--- Entries supplied ---
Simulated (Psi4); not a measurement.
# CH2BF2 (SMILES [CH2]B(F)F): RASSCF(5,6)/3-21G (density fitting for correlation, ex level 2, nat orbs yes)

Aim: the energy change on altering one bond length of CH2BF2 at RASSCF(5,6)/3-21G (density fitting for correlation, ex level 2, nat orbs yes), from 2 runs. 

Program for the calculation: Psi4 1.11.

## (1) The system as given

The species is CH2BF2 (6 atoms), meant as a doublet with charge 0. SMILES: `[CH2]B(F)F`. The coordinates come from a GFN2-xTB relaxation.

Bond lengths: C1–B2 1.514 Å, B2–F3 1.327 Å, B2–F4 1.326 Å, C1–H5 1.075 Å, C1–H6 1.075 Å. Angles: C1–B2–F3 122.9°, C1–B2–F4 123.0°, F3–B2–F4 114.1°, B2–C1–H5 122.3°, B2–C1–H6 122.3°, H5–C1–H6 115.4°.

--- Work item ---
Nothing in the records may be left out; transcribe all of them exactly.

--- Expected answer ---
Simulated (Psi4); not a measurement.
# CH2BF2 (SMILES [CH2]B(F)F): RASSCF(5,6)/3-21G (density fitting for correlation, ex level 2, nat orbs yes)

Aim: the energy change on altering one bond length of CH2BF2 at RASSCF(5,6)/3-21G (density fitting for correlation, ex level 2, nat orbs yes), from 2 runs. 

Program for the calculation: Psi4 1.11.

## (1) The system as given

The species is CH2BF2 (6 atoms), meant as a doublet with charge 0. SMILES: `[CH2]B(F)F`. The coordinates come from a GFN2-xTB relaxation.

Bond lengths: C1–B2 1.514 Å, B2–F3 1.327 Å, B2–F4 1.326 Å, C1–H5 1.075 Å, C1–H6 1.075 Å. Angles: C1–B2–F3 122.9°, C1–B2–F4 123.0°, F3–B2–F4 114.1°, B2–C1–H5 122.3°, B2–C1–H6 122.3°, H5–C1–H6 115.4°.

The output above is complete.